-------- MATERIAL SHOWN --------

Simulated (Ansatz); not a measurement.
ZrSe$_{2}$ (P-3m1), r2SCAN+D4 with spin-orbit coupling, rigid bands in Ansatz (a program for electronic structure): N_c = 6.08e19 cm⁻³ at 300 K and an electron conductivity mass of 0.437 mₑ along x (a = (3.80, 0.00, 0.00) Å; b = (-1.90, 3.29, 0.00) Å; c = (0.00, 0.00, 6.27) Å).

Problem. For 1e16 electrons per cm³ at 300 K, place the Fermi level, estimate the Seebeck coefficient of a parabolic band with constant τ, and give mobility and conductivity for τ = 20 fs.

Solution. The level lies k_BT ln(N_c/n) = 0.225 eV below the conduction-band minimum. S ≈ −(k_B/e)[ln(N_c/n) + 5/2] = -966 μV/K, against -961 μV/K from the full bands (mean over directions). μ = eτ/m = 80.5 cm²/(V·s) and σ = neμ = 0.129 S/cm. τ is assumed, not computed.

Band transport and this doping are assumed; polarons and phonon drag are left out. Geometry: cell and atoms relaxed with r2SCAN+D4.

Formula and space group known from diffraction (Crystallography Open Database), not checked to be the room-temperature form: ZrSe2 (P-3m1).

--------

TASK ITEM >> Reprint every entry exactly.

WRITTEN REPLY >>
Simulated (Ansatz); not a measurement.
ZrSe$_{2}$ (P-3m1), r2SCAN+D4 with spin-orbit coupling, rigid bands in Ansatz (a program for electronic structure): N_c = 6.08e19 cm⁻³ at 300 K and an electron conductivity mass of 0.437 mₑ along x (a = (3.80, 0.00, 0.00) Å; b = (-1.90, 3.29, 0.00) Å; c = (0.00, 0.00, 6.27) Å).

Problem. For 1e16 electrons per cm³ at 300 K, place the Fermi level, estimate the Seebeck coefficient of a parabolic band with constant τ, and give mobility and conductivity for τ = 20 fs.

Solution. The level lies k_BT ln(N_c/n) = 0.225 eV below the conduction-band minimum. S ≈ −(k_B/e)[ln(N_c/n) + 5/2] = -966 μV/K, against -961 μV/K from the full bands (mean over directions). μ = eτ/m = 80.5 cm²/(V·s) and σ = neμ = 0.129 S/cm. τ is assumed, not computed.

Band transport and this doping are assumed; polarons and phonon drag are left out. Geometry: cell and atoms relaxed with r2SCAN+D4.

Formula and space group known from diffraction (Crystallography Open Database), not checked to be the room-temperature form: ZrSe2 (P-3m1).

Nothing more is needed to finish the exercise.